▶ _Extracted data_
··········

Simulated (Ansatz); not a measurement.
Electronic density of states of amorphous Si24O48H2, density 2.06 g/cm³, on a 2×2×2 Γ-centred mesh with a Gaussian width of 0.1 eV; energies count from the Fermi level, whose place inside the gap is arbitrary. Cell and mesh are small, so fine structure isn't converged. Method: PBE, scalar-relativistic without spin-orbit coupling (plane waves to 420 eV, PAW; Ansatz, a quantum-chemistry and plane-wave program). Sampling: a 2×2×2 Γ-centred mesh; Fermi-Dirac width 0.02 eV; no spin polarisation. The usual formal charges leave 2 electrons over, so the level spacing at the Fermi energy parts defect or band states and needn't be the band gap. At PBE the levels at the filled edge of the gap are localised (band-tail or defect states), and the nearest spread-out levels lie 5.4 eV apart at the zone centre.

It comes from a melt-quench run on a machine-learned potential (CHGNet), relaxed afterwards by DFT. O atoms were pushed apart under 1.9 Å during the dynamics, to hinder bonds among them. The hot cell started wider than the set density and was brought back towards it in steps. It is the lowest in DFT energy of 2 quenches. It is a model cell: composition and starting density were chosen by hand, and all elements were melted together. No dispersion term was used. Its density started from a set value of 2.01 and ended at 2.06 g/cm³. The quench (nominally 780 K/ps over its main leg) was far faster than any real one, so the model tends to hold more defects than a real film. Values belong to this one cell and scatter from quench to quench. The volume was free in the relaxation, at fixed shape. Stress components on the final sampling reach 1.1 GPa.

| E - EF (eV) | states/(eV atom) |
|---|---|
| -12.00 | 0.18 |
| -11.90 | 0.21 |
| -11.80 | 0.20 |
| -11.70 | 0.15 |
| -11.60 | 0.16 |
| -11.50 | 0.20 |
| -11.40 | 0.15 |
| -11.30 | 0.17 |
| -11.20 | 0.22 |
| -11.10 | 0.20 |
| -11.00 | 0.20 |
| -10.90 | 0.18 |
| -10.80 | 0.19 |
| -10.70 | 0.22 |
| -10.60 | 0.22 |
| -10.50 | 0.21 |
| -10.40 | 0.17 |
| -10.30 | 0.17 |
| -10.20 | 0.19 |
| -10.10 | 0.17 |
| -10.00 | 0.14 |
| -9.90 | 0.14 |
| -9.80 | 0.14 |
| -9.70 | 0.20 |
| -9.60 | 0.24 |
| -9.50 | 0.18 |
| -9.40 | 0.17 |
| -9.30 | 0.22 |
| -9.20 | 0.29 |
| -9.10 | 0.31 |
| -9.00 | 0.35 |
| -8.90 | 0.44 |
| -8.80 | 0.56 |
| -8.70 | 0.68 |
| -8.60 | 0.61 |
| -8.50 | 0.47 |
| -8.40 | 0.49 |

··········

Copy the entries word for word. Start at the first line and end with the line containing "Electronic density of".

▶ _Answer box_
Simulated (Ansatz); not a measurement.
Electronic density of states of amorphous Si24O48H2, density 2.06 g/cm³, on a 2×2×2 Γ-centred mesh with a Gaussian width of 0.1 eV; energies count from the Fermi level, whose place inside the gap is arbitrary. Cell and mesh are small, so fine structure isn't converged. Method: PBE, scalar-relativistic without spin-orbit coupling (plane waves to 420 eV, PAW; Ansatz, a quantum-chemistry and plane-wave program). Sampling: a 2×2×2 Γ-centred mesh; Fermi-Dirac width 0.02 eV; no spin polarisation. The usual formal charges leave 2 electrons over, so the level spacing at the Fermi energy parts defect or band states and needn't be the band gap. At PBE the levels at the filled edge of the gap are localised (band-tail or defect states), and the nearest spread-out levels lie 5.4 eV apart at the zone centre.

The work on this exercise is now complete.